Could you write out the listing below again, exactly?

DATASET CONTENT below:
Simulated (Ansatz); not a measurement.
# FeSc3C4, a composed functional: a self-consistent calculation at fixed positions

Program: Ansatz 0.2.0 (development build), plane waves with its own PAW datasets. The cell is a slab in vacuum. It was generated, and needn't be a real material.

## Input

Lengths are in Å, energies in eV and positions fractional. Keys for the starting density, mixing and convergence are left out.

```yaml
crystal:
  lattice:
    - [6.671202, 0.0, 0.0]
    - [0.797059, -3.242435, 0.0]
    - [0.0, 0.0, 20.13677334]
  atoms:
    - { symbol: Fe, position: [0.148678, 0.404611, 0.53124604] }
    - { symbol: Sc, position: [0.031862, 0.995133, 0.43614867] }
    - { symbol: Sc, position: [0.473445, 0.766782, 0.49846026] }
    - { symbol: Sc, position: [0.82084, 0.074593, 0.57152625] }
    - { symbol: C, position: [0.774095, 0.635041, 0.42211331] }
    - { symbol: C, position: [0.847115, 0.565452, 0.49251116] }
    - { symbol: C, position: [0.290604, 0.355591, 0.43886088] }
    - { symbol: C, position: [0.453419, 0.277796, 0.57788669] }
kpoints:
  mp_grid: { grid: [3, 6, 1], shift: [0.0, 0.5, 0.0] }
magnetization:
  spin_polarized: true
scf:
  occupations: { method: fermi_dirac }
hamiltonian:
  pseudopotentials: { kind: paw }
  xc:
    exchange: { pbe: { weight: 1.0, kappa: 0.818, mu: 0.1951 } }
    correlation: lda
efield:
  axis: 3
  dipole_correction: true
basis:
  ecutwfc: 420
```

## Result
End of DATASET CONTENT.

YOUR SOLUTION:
Simulated (Ansatz); not a measurement.
# FeSc3C4, a composed functional: a self-consistent calculation at fixed positions

Program: Ansatz 0.2.0 (development build), plane waves with its own PAW datasets. The cell is a slab in vacuum. It was generated, and needn't be a real material.

## Input

Lengths are in Å, energies in eV and positions fractional. Keys for the starting density, mixing and convergence are left out.

```yaml
crystal:
  lattice:
    - [6.671202, 0.0, 0.0]
    - [0.797059, -3.242435, 0.0]
    - [0.0, 0.0, 20.13677334]
  atoms:
    - { symbol: Fe, position: [0.148678, 0.404611, 0.53124604] }
    - { symbol: Sc, position: [0.031862, 0.995133, 0.43614867] }
    - { symbol: Sc, position: [0.473445, 0.766782, 0.49846026] }
    - { symbol: Sc, position: [0.82084, 0.074593, 0.57152625] }
    - { symbol: C, position: [0.774095, 0.635041, 0.42211331] }
    - { symbol: C, position: [0.847115, 0.565452, 0.49251116] }
    - { symbol: C, position: [0.290604, 0.355591, 0.43886088] }
    - { symbol: C, position: [0.453419, 0.277796, 0.57788669] }
kpoints:
  mp_grid: { grid: [3, 6, 1], shift: [0.0, 0.5, 0.0] }
magnetization:
  spin_polarized: true
scf:
  occupations: { method: fermi_dirac }
hamiltonian:
  pseudopotentials: { kind: paw }
  xc:
    exchange: { pbe: { weight: 1.0, kappa: 0.818, mu: 0.1951 } }
    correlation: lda
efield:
  axis: 3
  dipole_correction: true
basis:
  ecutwfc: 420
```

## Result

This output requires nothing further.